Write out each line of the entries exactly, starting at the first and finishing with the line that contains "It takes space".

INPUT DATA:

_ _ _ _ _

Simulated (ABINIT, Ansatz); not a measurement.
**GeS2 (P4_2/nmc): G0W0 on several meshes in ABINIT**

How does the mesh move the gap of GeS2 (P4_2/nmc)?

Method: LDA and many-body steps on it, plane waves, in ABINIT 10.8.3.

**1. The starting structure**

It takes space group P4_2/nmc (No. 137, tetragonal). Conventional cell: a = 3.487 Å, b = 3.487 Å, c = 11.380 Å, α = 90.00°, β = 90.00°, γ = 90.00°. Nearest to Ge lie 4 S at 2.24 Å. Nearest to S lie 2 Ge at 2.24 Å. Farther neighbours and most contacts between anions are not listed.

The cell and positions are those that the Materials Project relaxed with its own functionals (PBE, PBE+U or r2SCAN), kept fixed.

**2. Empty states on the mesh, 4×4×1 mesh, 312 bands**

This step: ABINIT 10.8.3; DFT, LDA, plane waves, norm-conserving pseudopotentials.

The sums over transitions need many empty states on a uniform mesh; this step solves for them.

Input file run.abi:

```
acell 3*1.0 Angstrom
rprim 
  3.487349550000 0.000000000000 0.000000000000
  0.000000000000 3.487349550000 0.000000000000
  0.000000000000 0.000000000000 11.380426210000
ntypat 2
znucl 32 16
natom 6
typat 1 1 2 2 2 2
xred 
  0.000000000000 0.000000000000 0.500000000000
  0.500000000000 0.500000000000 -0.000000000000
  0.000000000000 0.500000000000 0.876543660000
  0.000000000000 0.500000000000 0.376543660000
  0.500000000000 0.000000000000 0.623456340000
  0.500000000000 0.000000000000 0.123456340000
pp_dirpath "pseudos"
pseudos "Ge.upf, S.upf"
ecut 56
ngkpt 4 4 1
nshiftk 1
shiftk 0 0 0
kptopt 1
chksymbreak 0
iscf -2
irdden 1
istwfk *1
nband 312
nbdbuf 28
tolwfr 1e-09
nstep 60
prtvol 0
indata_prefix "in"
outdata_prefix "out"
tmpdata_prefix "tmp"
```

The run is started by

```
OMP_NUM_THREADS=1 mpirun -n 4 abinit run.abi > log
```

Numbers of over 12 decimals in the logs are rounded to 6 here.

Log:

_ _ _ _ _

ANSWER SECTION:
Simulated (ABINIT, Ansatz); not a measurement.
**GeS2 (P4_2/nmc): G0W0 on several meshes in ABINIT**

How does the mesh move the gap of GeS2 (P4_2/nmc)?

Method: LDA and many-body steps on it, plane waves, in ABINIT 10.8.3.

**1. The starting structure**

It takes space group P4_2/nmc (No. 137, tetragonal). Conventional cell: a = 3.487 Å, b = 3.487 Å, c = 11.380 Å, α = 90.00°, β = 90.00°, γ = 90.00°. Nearest to Ge lie 4 S at 2.24 Å. Nearest to S lie 2 Ge at 2.24 Å. Farther neighbours and most contacts between anions are not listed.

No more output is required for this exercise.